**Required action:** Starting at the first line, reproduce the listing below in full, exactly as given.

**Supplied material:**
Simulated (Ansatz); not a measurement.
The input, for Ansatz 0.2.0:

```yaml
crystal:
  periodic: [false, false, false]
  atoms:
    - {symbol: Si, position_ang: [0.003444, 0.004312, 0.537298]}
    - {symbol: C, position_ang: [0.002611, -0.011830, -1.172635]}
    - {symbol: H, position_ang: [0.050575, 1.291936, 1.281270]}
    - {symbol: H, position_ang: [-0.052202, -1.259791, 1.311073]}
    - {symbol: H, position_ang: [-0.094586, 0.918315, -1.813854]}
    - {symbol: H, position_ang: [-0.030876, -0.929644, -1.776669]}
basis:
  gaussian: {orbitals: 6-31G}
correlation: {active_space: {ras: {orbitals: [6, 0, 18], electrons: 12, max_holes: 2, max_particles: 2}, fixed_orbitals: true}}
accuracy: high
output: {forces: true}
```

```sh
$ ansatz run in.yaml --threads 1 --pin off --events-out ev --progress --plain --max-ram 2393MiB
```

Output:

**Task result:**
Simulated (Ansatz); not a measurement.
The input, for Ansatz 0.2.0:

```yaml
crystal:
  periodic: [false, false, false]
  atoms:
    - {symbol: Si, position_ang: [0.003444, 0.004312, 0.537298]}
    - {symbol: C, position_ang: [0.002611, -0.011830, -1.172635]}
    - {symbol: H, position_ang: [0.050575, 1.291936, 1.281270]}
    - {symbol: H, position_ang: [-0.052202, -1.259791, 1.311073]}
    - {symbol: H, position_ang: [-0.094586, 0.918315, -1.813854]}
    - {symbol: H, position_ang: [-0.030876, -0.929644, -1.776669]}
basis:
  gaussian: {orbitals: 6-31G}
correlation: {active_space: {ras: {orbitals: [6, 0, 18], electrons: 12, max_holes: 2, max_particles: 2}, fixed_orbitals: true}}
accuracy: high
output: {forces: true}
```

```sh
$ ansatz run in.yaml --threads 1 --pin off --events-out ev --progress --plain --max-ram 2393MiB
```

Output:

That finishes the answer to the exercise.